— DATASET EXTRACT —
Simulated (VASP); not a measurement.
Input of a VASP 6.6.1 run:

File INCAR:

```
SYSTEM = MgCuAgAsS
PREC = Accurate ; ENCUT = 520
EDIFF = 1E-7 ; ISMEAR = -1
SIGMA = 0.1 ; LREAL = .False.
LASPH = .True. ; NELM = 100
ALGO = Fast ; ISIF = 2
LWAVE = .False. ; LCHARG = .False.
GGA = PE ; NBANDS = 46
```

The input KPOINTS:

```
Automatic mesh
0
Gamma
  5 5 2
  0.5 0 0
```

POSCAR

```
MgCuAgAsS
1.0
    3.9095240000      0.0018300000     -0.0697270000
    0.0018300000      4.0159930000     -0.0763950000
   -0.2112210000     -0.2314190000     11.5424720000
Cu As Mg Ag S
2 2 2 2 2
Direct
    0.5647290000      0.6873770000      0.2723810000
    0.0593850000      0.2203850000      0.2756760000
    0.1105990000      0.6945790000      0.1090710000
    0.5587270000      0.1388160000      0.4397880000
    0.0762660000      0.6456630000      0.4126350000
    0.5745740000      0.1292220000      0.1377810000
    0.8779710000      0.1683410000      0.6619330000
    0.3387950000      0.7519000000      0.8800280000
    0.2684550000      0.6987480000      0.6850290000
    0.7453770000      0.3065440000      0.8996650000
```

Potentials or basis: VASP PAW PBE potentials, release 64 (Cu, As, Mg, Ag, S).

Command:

— TASK ITEM —
From the first line to the last, transcribe the listing exactly.

— SOLUTION —
Simulated (VASP); not a measurement.
Input of a VASP 6.6.1 run:

File INCAR:

```
SYSTEM = MgCuAgAsS
PREC = Accurate ; ENCUT = 520
EDIFF = 1E-7 ; ISMEAR = -1
SIGMA = 0.1 ; LREAL = .False.
LASPH = .True. ; NELM = 100
ALGO = Fast ; ISIF = 2
LWAVE = .False. ; LCHARG = .False.
GGA = PE ; NBANDS = 46
```

The input KPOINTS:

```
Automatic mesh
0
Gamma
  5 5 2
  0.5 0 0
```

POSCAR

```
MgCuAgAsS
1.0
    3.9095240000      0.0018300000     -0.0697270000
    0.0018300000      4.0159930000     -0.0763950000
   -0.2112210000     -0.2314190000     11.5424720000
Cu As Mg Ag S
2 2 2 2 2
Direct
    0.5647290000      0.6873770000      0.2723810000
    0.0593850000      0.2203850000      0.2756760000
    0.1105990000      0.6945790000      0.1090710000
    0.5587270000      0.1388160000      0.4397880000
    0.0762660000      0.6456630000      0.4126350000
    0.5745740000      0.1292220000      0.1377810000
    0.8779710000      0.1683410000      0.6619330000
    0.3387950000      0.7519000000      0.8800280000
    0.2684550000      0.6987480000      0.6850290000
    0.7453770000      0.3065440000      0.8996650000
```

Potentials or basis: VASP PAW PBE potentials, release 64 (Cu, As, Mg, Ag, S).

Command:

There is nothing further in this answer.